-- DATA EXCERPTS follows --
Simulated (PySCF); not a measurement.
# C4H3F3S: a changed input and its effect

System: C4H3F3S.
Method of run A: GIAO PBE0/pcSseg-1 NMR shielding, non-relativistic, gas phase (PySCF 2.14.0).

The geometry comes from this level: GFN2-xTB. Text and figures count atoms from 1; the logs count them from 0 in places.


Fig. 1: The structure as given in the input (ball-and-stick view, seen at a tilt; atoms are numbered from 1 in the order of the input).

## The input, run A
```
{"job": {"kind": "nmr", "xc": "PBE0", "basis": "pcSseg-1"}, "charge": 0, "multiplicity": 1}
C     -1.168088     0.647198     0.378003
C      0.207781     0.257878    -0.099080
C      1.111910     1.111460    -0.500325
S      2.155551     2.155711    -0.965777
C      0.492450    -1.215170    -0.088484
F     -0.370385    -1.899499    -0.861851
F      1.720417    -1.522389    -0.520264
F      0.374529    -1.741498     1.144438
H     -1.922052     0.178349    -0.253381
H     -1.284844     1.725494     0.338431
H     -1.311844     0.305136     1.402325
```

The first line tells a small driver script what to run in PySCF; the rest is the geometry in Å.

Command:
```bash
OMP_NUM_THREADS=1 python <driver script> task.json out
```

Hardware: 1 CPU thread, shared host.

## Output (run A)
-- DATA EXCERPTS concluded --

ASSIGNMENT
Please make an exact copy of every record, leaving nothing out.

EXERCISE SOLUTION
Simulated (PySCF); not a measurement.
# C4H3F3S: a changed input and its effect

System: C4H3F3S.
Method of run A: GIAO PBE0/pcSseg-1 NMR shielding, non-relativistic, gas phase (PySCF 2.14.0).

The geometry comes from this level: GFN2-xTB. Text and figures count atoms from 1; the logs count them from 0 in places.


Fig. 1: The structure as given in the input (ball-and-stick view, seen at a tilt; atoms are numbered from 1 in the order of the input).

## The input, run A
```
{"job": {"kind": "nmr", "xc": "PBE0", "basis": "pcSseg-1"}, "charge": 0, "multiplicity": 1}
C     -1.168088     0.647198     0.378003
C      0.207781     0.257878    -0.099080
C      1.111910     1.111460    -0.500325
S      2.155551     2.155711    -0.965777
C      0.492450    -1.215170    -0.088484
F     -0.370385    -1.899499    -0.861851
F      1.720417    -1.522389    -0.520264
F      0.374529    -1.741498     1.144438
H     -1.922052     0.178349    -0.253381
H     -1.284844     1.725494     0.338431
H     -1.311844     0.305136     1.402325
```

The first line tells a small driver script what to run in PySCF; the rest is the geometry in Å.

Command:
```bash
OMP_NUM_THREADS=1 python <driver script> task.json out
```

Hardware: 1 CPU thread, shared host.

## Output (run A)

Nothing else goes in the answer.